○ ○ ○ ○ ○ ○ ○

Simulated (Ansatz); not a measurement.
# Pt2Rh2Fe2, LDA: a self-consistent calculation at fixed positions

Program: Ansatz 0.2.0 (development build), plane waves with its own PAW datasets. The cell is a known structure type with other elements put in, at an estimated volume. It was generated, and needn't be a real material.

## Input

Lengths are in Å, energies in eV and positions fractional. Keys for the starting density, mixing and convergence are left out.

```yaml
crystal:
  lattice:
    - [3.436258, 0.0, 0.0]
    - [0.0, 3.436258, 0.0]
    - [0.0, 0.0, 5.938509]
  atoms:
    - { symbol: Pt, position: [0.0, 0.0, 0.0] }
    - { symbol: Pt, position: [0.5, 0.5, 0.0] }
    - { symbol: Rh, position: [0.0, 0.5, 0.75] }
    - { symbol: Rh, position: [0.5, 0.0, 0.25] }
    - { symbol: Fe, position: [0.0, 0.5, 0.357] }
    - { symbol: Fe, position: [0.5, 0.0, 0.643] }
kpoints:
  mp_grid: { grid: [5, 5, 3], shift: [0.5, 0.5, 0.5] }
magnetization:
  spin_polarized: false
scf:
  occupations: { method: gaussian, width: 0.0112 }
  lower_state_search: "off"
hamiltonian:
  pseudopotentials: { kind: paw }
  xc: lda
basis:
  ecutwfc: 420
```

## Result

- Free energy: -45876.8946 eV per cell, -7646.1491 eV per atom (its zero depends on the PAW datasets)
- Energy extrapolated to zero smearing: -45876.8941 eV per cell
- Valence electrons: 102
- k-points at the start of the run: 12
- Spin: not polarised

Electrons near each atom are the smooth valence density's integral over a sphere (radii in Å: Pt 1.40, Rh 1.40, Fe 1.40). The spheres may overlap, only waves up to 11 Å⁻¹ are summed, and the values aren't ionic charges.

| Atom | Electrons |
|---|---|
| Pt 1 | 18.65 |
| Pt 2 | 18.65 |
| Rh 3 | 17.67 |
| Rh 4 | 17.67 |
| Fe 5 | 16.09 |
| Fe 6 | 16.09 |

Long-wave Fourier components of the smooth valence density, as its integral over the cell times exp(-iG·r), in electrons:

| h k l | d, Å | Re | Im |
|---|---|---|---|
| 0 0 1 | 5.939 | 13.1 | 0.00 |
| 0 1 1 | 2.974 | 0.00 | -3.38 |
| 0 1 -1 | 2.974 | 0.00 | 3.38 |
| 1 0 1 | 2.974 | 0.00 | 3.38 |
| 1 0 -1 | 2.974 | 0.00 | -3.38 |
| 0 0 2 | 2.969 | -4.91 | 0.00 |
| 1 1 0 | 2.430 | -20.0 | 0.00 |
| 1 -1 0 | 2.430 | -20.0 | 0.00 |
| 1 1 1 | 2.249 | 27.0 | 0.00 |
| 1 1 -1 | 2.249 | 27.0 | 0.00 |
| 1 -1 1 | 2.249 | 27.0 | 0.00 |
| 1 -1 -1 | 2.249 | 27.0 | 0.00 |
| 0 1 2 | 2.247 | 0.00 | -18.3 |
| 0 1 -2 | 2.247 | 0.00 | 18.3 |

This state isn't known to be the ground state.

○ ○ ○ ○ ○ ○ ○

Assigned task:
Word for word, restate the lines of the data above that fall between the line holding "3 | 17.67 |" and the line holding "0.00 | 18.3 |", inclusive, and no other lines.

Solution:
| Rh 3 | 17.67 |
| Rh 4 | 17.67 |
| Fe 5 | 16.09 |
| Fe 6 | 16.09 |

Long-wave Fourier components of the smooth valence density, as its integral over the cell times exp(-iG·r), in electrons:

| h k l | d, Å | Re | Im |
|---|---|---|---|
| 0 0 1 | 5.939 | 13.1 | 0.00 |
| 0 1 1 | 2.974 | 0.00 | -3.38 |
| 0 1 -1 | 2.974 | 0.00 | 3.38 |
| 1 0 1 | 2.974 | 0.00 | 3.38 |
| 1 0 -1 | 2.974 | 0.00 | -3.38 |
| 0 0 2 | 2.969 | -4.91 | 0.00 |
| 1 1 0 | 2.430 | -20.0 | 0.00 |
| 1 -1 0 | 2.430 | -20.0 | 0.00 |
| 1 1 1 | 2.249 | 27.0 | 0.00 |
| 1 1 -1 | 2.249 | 27.0 | 0.00 |
| 1 -1 1 | 2.249 | 27.0 | 0.00 |
| 1 -1 -1 | 2.249 | 27.0 | 0.00 |
| 0 1 2 | 2.247 | 0.00 | -18.3 |
| 0 1 -2 | 2.247 | 0.00 | 18.3 |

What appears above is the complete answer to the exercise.